▶ **Work order**
Beginning at the top of the data below, write out every line exactly until you reach the line with "Conventions: |V_zz| ≥", and include that line.

▶ **Entries shown**
'''

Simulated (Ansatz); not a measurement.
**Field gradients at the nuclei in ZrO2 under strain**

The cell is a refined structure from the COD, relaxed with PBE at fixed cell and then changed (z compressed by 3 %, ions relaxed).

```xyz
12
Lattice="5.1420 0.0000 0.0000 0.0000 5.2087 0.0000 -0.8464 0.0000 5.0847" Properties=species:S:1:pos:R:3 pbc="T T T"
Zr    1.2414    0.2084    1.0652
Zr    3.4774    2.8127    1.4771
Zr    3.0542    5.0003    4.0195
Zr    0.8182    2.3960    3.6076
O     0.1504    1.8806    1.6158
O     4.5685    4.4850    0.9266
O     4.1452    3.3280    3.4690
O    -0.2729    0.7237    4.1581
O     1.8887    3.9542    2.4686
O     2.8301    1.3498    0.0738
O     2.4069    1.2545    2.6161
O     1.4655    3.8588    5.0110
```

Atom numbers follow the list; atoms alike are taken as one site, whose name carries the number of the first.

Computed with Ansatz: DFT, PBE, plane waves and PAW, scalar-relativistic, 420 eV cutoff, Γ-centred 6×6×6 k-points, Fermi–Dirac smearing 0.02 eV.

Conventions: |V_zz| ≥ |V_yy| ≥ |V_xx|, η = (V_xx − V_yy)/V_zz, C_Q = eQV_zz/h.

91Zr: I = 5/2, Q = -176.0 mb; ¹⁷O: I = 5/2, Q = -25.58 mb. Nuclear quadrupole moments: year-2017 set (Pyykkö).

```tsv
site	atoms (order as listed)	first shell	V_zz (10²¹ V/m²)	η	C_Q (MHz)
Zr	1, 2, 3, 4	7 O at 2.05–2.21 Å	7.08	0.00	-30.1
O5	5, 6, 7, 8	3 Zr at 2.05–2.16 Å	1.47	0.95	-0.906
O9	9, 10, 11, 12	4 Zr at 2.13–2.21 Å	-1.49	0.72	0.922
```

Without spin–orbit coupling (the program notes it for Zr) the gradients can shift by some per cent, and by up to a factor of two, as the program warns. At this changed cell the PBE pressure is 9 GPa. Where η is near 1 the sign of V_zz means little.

'''

▶ **Response area**
Simulated (Ansatz); not a measurement.
**Field gradients at the nuclei in ZrO2 under strain**

The cell is a refined structure from the COD, relaxed with PBE at fixed cell and then changed (z compressed by 3 %, ions relaxed).

```xyz
12
Lattice="5.1420 0.0000 0.0000 0.0000 5.2087 0.0000 -0.8464 0.0000 5.0847" Properties=species:S:1:pos:R:3 pbc="T T T"
Zr    1.2414    0.2084    1.0652
Zr    3.4774    2.8127    1.4771
Zr    3.0542    5.0003    4.0195
Zr    0.8182    2.3960    3.6076
O     0.1504    1.8806    1.6158
O     4.5685    4.4850    0.9266
O     4.1452    3.3280    3.4690
O    -0.2729    0.7237    4.1581
O     1.8887    3.9542    2.4686
O     2.8301    1.3498    0.0738
O     2.4069    1.2545    2.6161
O     1.4655    3.8588    5.0110
```

Atom numbers follow the list; atoms alike are taken as one site, whose name carries the number of the first.

Computed with Ansatz: DFT, PBE, plane waves and PAW, scalar-relativistic, 420 eV cutoff, Γ-centred 6×6×6 k-points, Fermi–Dirac smearing 0.02 eV.

Conventions: |V_zz| ≥ |V_yy| ≥ |V_xx|, η = (V_xx − V_yy)/V_zz, C_Q = eQV_zz/h.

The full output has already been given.